- **Requirement**:
Only those lines running from the start of the listing below through the line that holds "H5 | 0.01 |" are to be written out, exactly and in full.

+===+

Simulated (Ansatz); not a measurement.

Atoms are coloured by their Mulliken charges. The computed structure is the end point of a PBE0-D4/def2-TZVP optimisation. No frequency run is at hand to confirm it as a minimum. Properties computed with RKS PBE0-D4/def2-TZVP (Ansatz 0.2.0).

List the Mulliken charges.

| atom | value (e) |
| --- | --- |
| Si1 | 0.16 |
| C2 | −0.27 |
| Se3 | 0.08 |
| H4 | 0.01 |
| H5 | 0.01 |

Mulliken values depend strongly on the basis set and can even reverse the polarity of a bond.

+===+

- **Answer area**:
Simulated (Ansatz); not a measurement.

Atoms are coloured by their Mulliken charges. The computed structure is the end point of a PBE0-D4/def2-TZVP optimisation. No frequency run is at hand to confirm it as a minimum. Properties computed with RKS PBE0-D4/def2-TZVP (Ansatz 0.2.0).

List the Mulliken charges.

| atom | value (e) |
| --- | --- |
| Si1 | 0.16 |
| C2 | −0.27 |
| Se3 | 0.08 |
| H4 | 0.01 |
| H5 | 0.01 |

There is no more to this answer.